-------

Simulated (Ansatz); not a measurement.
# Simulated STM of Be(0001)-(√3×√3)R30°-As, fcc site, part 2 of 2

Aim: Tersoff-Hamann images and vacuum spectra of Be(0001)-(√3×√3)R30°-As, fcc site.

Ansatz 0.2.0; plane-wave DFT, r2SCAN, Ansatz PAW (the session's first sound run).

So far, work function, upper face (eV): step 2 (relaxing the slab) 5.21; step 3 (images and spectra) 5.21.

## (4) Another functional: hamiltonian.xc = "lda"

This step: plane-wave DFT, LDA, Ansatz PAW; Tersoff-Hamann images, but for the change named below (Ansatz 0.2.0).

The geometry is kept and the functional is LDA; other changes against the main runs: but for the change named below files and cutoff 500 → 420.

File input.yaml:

-------

Work request =
Copy the whole of the data above exactly.

Answer box =
Simulated (Ansatz); not a measurement.
# Simulated STM of Be(0001)-(√3×√3)R30°-As, fcc site, part 2 of 2

Aim: Tersoff-Hamann images and vacuum spectra of Be(0001)-(√3×√3)R30°-As, fcc site.

Ansatz 0.2.0; plane-wave DFT, r2SCAN, Ansatz PAW (the session's first sound run).

So far, work function, upper face (eV): step 2 (relaxing the slab) 5.21; step 3 (images and spectra) 5.21.

## (4) Another functional: hamiltonian.xc = "lda"

This step: plane-wave DFT, LDA, Ansatz PAW; Tersoff-Hamann images, but for the change named below (Ansatz 0.2.0).

The geometry is kept and the functional is LDA; other changes against the main runs: but for the change named below files and cutoff 500 → 420.

File input.yaml:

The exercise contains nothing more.